> **Work instruction**
What is needed here is an exact copy of every record below.

[Opening Dataset extract section]

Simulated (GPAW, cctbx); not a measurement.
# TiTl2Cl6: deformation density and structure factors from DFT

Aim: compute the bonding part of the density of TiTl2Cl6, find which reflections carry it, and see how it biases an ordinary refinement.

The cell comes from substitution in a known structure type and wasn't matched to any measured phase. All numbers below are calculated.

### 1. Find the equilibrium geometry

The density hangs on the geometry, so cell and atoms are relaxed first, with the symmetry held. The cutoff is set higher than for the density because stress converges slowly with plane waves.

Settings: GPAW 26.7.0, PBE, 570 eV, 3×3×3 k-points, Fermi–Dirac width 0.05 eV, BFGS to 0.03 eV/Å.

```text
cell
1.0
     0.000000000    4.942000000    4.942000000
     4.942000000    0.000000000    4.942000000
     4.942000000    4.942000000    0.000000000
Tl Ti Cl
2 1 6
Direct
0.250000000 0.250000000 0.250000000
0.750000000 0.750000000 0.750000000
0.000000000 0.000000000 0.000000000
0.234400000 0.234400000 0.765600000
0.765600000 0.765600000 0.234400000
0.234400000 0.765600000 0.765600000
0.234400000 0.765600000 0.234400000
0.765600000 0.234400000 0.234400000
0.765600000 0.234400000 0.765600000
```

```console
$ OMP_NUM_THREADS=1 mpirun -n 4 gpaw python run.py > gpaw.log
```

[Closing Dataset extract section]

> **Response**
Simulated (GPAW, cctbx); not a measurement.
# TiTl2Cl6: deformation density and structure factors from DFT

Aim: compute the bonding part of the density of TiTl2Cl6, find which reflections carry it, and see how it biases an ordinary refinement.

The cell comes from substitution in a known structure type and wasn't matched to any measured phase. All numbers below are calculated.

### 1. Find the equilibrium geometry

The density hangs on the geometry, so cell and atoms are relaxed first, with the symmetry held. The cutoff is set higher than for the density because stress converges slowly with plane waves.

Settings: GPAW 26.7.0, PBE, 570 eV, 3×3×3 k-points, Fermi–Dirac width 0.05 eV, BFGS to 0.03 eV/Å.

```text
cell
1.0
     0.000000000    4.942000000    4.942000000
     4.942000000    0.000000000    4.942000000
     4.942000000    4.942000000    0.000000000
Tl Ti Cl
2 1 6
Direct
0.250000000 0.250000000 0.250000000
0.750000000 0.750000000 0.750000000
0.000000000 0.000000000 0.000000000
0.234400000 0.234400000 0.765600000
0.765600000 0.765600000 0.234400000
0.234400000 0.765600000 0.765600000
0.234400000 0.765600000 0.234400000
0.765600000 0.234400000 0.234400000
0.765600000 0.234400000 0.765600000
```

```console
$ OMP_NUM_THREADS=1 mpirun -n 4 gpaw python run.py > gpaw.log
```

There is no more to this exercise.